#### Recorded information:
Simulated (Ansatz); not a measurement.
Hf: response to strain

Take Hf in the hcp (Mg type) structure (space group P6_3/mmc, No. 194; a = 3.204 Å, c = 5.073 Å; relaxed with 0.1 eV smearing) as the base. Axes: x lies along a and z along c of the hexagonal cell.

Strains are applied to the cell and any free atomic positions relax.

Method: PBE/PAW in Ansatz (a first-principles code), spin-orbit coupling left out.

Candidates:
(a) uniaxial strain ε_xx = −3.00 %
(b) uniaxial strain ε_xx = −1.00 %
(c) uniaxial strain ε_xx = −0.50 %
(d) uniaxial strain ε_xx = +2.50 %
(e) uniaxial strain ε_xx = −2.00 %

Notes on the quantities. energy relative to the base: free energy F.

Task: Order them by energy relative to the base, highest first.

#### Work request:
Would you restate each line of the material above word for word?

#### Response:
Simulated (Ansatz); not a measurement.
Hf: response to strain

Take Hf in the hcp (Mg type) structure (space group P6_3/mmc, No. 194; a = 3.204 Å, c = 5.073 Å; relaxed with 0.1 eV smearing) as the base. Axes: x lies along a and z along c of the hexagonal cell.

Strains are applied to the cell and any free atomic positions relax.

Method: PBE/PAW in Ansatz (a first-principles code), spin-orbit coupling left out.

Candidates:
(a) uniaxial strain ε_xx = −3.00 %
(b) uniaxial strain ε_xx = −1.00 %
(c) uniaxial strain ε_xx = −0.50 %
(d) uniaxial strain ε_xx = +2.50 %
(e) uniaxial strain ε_xx = −2.00 %

Notes on the quantities. energy relative to the base: free energy F.

Task: Order them by energy relative to the base, highest first.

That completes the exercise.